# [WORK INSTRUCTION]
Repeat every line of the data verbatim.

··········
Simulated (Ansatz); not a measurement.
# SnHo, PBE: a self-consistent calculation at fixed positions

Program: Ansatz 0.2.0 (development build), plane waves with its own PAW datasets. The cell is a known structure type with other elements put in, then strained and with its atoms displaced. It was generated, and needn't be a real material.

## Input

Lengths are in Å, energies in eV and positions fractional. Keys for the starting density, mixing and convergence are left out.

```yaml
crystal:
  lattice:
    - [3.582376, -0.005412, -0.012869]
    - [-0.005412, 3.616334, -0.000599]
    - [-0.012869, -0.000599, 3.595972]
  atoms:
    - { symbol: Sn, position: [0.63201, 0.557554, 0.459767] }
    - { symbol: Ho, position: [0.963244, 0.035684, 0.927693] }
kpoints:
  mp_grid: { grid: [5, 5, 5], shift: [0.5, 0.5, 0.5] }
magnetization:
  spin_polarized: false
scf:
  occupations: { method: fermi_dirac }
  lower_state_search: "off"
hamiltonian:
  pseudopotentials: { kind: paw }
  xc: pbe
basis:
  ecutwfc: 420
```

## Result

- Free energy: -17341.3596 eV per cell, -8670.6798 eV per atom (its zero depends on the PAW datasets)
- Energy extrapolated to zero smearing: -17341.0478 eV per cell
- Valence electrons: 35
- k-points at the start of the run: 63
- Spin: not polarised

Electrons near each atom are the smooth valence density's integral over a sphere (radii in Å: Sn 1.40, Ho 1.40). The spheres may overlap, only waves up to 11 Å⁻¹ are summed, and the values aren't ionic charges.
··········

# [ANSWER SPACE]
Simulated (Ansatz); not a measurement.
# SnHo, PBE: a self-consistent calculation at fixed positions

Program: Ansatz 0.2.0 (development build), plane waves with its own PAW datasets. The cell is a known structure type with other elements put in, then strained and with its atoms displaced. It was generated, and needn't be a real material.

## Input

Lengths are in Å, energies in eV and positions fractional. Keys for the starting density, mixing and convergence are left out.

```yaml
crystal:
  lattice:
    - [3.582376, -0.005412, -0.012869]
    - [-0.005412, 3.616334, -0.000599]
    - [-0.012869, -0.000599, 3.595972]
  atoms:
    - { symbol: Sn, position: [0.63201, 0.557554, 0.459767] }
    - { symbol: Ho, position: [0.963244, 0.035684, 0.927693] }
kpoints:
  mp_grid: { grid: [5, 5, 5], shift: [0.5, 0.5, 0.5] }
magnetization:
  spin_polarized: false
scf:
  occupations: { method: fermi_dirac }
  lower_state_search: "off"
hamiltonian:
  pseudopotentials: { kind: paw }
  xc: pbe
basis:
  ecutwfc: 420
```

## Result

- Free energy: -17341.3596 eV per cell, -8670.6798 eV per atom (its zero depends on the PAW datasets)
- Energy extrapolated to zero smearing: -17341.0478 eV per cell
- Valence electrons: 35
- k-points at the start of the run: 63
- Spin: not polarised

Electrons near each atom are the smooth valence density's integral over a sphere (radii in Å: Sn 1.40, Ho 1.40). The spheres may overlap, only waves up to 11 Å⁻¹ are summed, and the values aren't ionic charges.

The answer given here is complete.